**DATA UNDER STUDY:**
++++++

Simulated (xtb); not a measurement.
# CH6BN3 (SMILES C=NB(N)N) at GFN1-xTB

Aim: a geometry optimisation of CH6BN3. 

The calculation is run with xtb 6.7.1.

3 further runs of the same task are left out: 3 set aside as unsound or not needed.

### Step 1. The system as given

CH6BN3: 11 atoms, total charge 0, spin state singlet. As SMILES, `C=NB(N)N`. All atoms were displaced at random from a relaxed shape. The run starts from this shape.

++++++

**WORK INSTRUCTION:**
Return the material in full, exactly as shown.

**RESPONSE:**
Simulated (xtb); not a measurement.
# CH6BN3 (SMILES C=NB(N)N) at GFN1-xTB

Aim: a geometry optimisation of CH6BN3. 

The calculation is run with xtb 6.7.1.

3 further runs of the same task are left out: 3 set aside as unsound or not needed.

### Step 1. The system as given

CH6BN3: 11 atoms, total charge 0, spin state singlet. As SMILES, `C=NB(N)N`. All atoms were displaced at random from a relaxed shape. The run starts from this shape.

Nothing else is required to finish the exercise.